**WORK ORDER:**
Can you return the records below exactly as they stand, but only from the first line through the one with "Levels (all Ansatz, a"?

**GIVEN INFORMATION:**
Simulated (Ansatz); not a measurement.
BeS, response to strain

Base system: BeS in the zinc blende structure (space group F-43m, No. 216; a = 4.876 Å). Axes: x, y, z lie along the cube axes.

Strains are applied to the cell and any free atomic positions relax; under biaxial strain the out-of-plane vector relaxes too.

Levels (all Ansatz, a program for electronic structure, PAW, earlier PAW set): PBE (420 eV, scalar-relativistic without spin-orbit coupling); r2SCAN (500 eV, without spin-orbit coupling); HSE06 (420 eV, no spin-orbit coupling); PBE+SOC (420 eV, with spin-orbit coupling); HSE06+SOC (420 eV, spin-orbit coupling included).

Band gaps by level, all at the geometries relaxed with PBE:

**TASK RESPONSE:**
Simulated (Ansatz); not a measurement.
BeS, response to strain

Base system: BeS in the zinc blende structure (space group F-43m, No. 216; a = 4.876 Å). Axes: x, y, z lie along the cube axes.

Strains are applied to the cell and any free atomic positions relax; under biaxial strain the out-of-plane vector relaxes too.

Levels (all Ansatz, a program for electronic structure, PAW, earlier PAW set): PBE (420 eV, scalar-relativistic without spin-orbit coupling); r2SCAN (500 eV, without spin-orbit coupling); HSE06 (420 eV, no spin-orbit coupling); PBE+SOC (420 eV, with spin-orbit coupling); HSE06+SOC (420 eV, spin-orbit coupling included).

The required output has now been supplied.